(Information given):
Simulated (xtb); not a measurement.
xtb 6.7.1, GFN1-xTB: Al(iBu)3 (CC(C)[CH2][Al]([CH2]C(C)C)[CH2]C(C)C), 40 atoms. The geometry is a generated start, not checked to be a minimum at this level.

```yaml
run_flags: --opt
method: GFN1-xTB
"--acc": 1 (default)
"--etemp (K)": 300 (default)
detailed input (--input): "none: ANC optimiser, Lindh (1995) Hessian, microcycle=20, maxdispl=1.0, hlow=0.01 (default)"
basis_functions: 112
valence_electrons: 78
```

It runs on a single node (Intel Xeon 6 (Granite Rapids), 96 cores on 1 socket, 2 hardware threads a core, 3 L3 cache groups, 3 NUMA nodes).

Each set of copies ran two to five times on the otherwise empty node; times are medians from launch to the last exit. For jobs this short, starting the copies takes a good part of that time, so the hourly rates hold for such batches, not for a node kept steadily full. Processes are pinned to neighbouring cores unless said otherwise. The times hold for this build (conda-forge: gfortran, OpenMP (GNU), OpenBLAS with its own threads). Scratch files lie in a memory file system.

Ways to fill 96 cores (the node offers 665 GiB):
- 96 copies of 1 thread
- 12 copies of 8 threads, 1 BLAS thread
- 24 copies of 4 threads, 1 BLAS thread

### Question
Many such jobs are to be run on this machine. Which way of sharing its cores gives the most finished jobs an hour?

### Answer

(Work instruction): Write each entry out again. Do not change a word.

(Exercise result):
Simulated (xtb); not a measurement.
xtb 6.7.1, GFN1-xTB: Al(iBu)3 (CC(C)[CH2][Al]([CH2]C(C)C)[CH2]C(C)C), 40 atoms. The geometry is a generated start, not checked to be a minimum at this level.

```yaml
run_flags: --opt
method: GFN1-xTB
"--acc": 1 (default)
"--etemp (K)": 300 (default)
detailed input (--input): "none: ANC optimiser, Lindh (1995) Hessian, microcycle=20, maxdispl=1.0, hlow=0.01 (default)"
basis_functions: 112
valence_electrons: 78
```

It runs on a single node (Intel Xeon 6 (Granite Rapids), 96 cores on 1 socket, 2 hardware threads a core, 3 L3 cache groups, 3 NUMA nodes).

Each set of copies ran two to five times on the otherwise empty node; times are medians from launch to the last exit. For jobs this short, starting the copies takes a good part of that time, so the hourly rates hold for such batches, not for a node kept steadily full. Processes are pinned to neighbouring cores unless said otherwise. The times hold for this build (conda-forge: gfortran, OpenMP (GNU), OpenBLAS with its own threads). Scratch files lie in a memory file system.

Ways to fill 96 cores (the node offers 665 GiB):
- 96 copies of 1 thread
- 12 copies of 8 threads, 1 BLAS thread
- 24 copies of 4 threads, 1 BLAS thread

### Question
Many such jobs are to be run on this machine. Which way of sharing its cores gives the most finished jobs an hour?

### Answer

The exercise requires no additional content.